[ACTIVITY] For this exercise, reproduce the entries below exactly, but only from the line containing "InGaP₂: how the" through the line containing "Task: Assume ΔE", both included.

[DATA EXTRACTS]
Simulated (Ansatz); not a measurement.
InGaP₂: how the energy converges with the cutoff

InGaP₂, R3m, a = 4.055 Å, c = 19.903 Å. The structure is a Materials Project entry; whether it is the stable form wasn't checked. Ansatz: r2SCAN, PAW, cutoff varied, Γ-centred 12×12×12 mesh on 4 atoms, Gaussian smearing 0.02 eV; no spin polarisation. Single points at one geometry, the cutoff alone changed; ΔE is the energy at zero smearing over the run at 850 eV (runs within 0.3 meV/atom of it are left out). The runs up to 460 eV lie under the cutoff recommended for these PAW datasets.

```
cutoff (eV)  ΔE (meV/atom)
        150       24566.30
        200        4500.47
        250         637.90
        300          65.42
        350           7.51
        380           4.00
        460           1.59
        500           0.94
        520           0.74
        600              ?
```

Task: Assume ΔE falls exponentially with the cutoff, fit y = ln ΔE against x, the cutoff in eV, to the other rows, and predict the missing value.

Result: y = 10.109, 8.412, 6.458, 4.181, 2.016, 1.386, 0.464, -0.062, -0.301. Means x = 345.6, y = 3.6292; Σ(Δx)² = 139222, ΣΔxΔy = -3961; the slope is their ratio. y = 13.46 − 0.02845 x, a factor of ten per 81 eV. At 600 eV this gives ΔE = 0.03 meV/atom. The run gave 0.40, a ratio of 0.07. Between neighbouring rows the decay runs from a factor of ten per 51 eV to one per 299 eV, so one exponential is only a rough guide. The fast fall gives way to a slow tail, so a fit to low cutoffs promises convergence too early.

[EXERCISE ANSWER]
InGaP₂: how the energy converges with the cutoff

InGaP₂, R3m, a = 4.055 Å, c = 19.903 Å. The structure is a Materials Project entry; whether it is the stable form wasn't checked. Ansatz: r2SCAN, PAW, cutoff varied, Γ-centred 12×12×12 mesh on 4 atoms, Gaussian smearing 0.02 eV; no spin polarisation. Single points at one geometry, the cutoff alone changed; ΔE is the energy at zero smearing over the run at 850 eV (runs within 0.3 meV/atom of it are left out). The runs up to 460 eV lie under the cutoff recommended for these PAW datasets.

```
cutoff (eV)  ΔE (meV/atom)
        150       24566.30
        200        4500.47
        250         637.90
        300          65.42
        350           7.51
        380           4.00
        460           1.59
        500           0.94
        520           0.74
        600              ?
```

Task: Assume ΔE falls exponentially with the cutoff, fit y = ln ΔE against x, the cutoff in eV, to the other rows, and predict the missing value.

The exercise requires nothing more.